....

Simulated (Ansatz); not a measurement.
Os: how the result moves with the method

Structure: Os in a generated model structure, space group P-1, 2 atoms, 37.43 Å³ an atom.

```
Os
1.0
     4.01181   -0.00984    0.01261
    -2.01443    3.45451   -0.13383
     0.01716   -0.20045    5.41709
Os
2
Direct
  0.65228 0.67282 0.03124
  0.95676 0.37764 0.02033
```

....

● **Requirement**
Repeat all the entries above without altering anything.

● **Written response**
Simulated (Ansatz); not a measurement.
Os: how the result moves with the method

Structure: Os in a generated model structure, space group P-1, 2 atoms, 37.43 Å³ an atom.

```
Os
1.0
     4.01181   -0.00984    0.01261
    -2.01443    3.45451   -0.13383
     0.01716   -0.20045    5.41709
Os
2
Direct
  0.65228 0.67282 0.03124
  0.95676 0.37764 0.02033
```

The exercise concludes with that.